Assigned task: Please repeat every entry, keeping each one exactly the same.

[Data excerpts Boundary: Start]
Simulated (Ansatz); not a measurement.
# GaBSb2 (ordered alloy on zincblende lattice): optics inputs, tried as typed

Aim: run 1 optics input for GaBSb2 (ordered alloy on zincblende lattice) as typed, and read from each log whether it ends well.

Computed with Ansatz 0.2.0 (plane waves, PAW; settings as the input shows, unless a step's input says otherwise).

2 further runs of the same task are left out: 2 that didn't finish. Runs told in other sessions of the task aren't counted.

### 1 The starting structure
[Data excerpts Boundary: End]

Written answer:
Simulated (Ansatz); not a measurement.
# GaBSb2 (ordered alloy on zincblende lattice): optics inputs, tried as typed

Aim: run 1 optics input for GaBSb2 (ordered alloy on zincblende lattice) as typed, and read from each log whether it ends well.

Computed with Ansatz 0.2.0 (plane waves, PAW; settings as the input shows, unless a step's input says otherwise).

2 further runs of the same task are left out: 2 that didn't finish. Runs told in other sessions of the task aren't counted.

### 1 The starting structure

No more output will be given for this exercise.